**WORK ORDER**
One part of the entries below is wanted: the lines from the one containing "First lines with" through the one containing "Question: Which was". Write those out exactly and nothing else.

**INFORMATION SHOWN**
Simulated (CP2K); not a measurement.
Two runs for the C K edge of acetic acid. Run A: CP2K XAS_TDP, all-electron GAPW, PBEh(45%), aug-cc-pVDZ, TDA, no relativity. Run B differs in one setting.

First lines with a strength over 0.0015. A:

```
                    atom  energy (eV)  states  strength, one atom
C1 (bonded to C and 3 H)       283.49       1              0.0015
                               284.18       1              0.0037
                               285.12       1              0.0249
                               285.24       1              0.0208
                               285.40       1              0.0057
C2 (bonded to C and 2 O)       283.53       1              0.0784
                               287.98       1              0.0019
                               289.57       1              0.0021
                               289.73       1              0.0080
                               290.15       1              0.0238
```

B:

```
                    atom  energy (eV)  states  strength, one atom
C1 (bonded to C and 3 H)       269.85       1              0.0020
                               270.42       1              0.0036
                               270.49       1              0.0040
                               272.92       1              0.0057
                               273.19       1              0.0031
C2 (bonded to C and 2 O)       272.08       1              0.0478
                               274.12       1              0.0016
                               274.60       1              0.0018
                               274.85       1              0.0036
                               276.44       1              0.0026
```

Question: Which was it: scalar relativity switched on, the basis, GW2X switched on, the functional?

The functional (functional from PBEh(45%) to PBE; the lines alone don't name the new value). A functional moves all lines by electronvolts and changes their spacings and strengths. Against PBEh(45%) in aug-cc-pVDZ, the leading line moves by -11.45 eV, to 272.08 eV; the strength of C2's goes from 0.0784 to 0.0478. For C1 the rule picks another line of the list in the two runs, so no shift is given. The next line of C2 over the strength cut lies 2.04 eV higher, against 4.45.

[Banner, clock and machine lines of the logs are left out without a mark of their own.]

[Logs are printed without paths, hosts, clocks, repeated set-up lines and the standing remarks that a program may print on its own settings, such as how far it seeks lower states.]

**EXPECTED ANSWER**
First lines with a strength over 0.0015. A:

```
                    atom  energy (eV)  states  strength, one atom
C1 (bonded to C and 3 H)       283.49       1              0.0015
                               284.18       1              0.0037
                               285.12       1              0.0249
                               285.24       1              0.0208
                               285.40       1              0.0057
C2 (bonded to C and 2 O)       283.53       1              0.0784
                               287.98       1              0.0019
                               289.57       1              0.0021
                               289.73       1              0.0080
                               290.15       1              0.0238
```

B:

```
                    atom  energy (eV)  states  strength, one atom
C1 (bonded to C and 3 H)       269.85       1              0.0020
                               270.42       1              0.0036
                               270.49       1              0.0040
                               272.92       1              0.0057
                               273.19       1              0.0031
C2 (bonded to C and 2 O)       272.08       1              0.0478
                               274.12       1              0.0016
                               274.60       1              0.0018
                               274.85       1              0.0036
                               276.44       1              0.0026
```

Question: Which was it: scalar relativity switched on, the basis, GW2X switched on, the functional?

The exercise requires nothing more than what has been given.